Action item: All records are to be printed exactly as they appear.

Given data:

══════════

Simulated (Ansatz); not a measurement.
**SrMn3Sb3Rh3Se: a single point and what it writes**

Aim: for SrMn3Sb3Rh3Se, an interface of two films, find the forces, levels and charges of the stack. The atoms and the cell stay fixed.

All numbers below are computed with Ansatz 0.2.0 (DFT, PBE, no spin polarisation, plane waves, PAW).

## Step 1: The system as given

══════════

Task result:
Simulated (Ansatz); not a measurement.
**SrMn3Sb3Rh3Se: a single point and what it writes**

Aim: for SrMn3Sb3Rh3Se, an interface of two films, find the forces, levels and charges of the stack. The atoms and the cell stay fixed.

All numbers below are computed with Ansatz 0.2.0 (DFT, PBE, no spin polarisation, plane waves, PAW).

## Step 1: The system as given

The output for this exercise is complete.